**WORK REQUEST**
The material below must be restated exactly, line by line.

* * * * *
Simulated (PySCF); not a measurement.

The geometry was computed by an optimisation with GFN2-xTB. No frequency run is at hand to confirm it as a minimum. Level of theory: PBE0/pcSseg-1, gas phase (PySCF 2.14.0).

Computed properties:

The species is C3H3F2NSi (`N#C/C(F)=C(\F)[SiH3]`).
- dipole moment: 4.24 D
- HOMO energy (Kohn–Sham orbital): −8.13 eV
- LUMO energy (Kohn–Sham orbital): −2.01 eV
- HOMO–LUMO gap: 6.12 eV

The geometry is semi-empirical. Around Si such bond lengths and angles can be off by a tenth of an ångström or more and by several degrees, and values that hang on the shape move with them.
* * * * *

**EXERCISE OUTPUT**
Simulated (PySCF); not a measurement.

The geometry was computed by an optimisation with GFN2-xTB. No frequency run is at hand to confirm it as a minimum. Level of theory: PBE0/pcSseg-1, gas phase (PySCF 2.14.0).

Computed properties:

The species is C3H3F2NSi (`N#C/C(F)=C(\F)[SiH3]`).
- dipole moment: 4.24 D
- HOMO energy (Kohn–Sham orbital): −8.13 eV
- LUMO energy (Kohn–Sham orbital): −2.01 eV
- HOMO–LUMO gap: 6.12 eV

The geometry is semi-empirical. Around Si such bond lengths and angles can be off by a tenth of an ångström or more and by several degrees, and values that hang on the shape move with them.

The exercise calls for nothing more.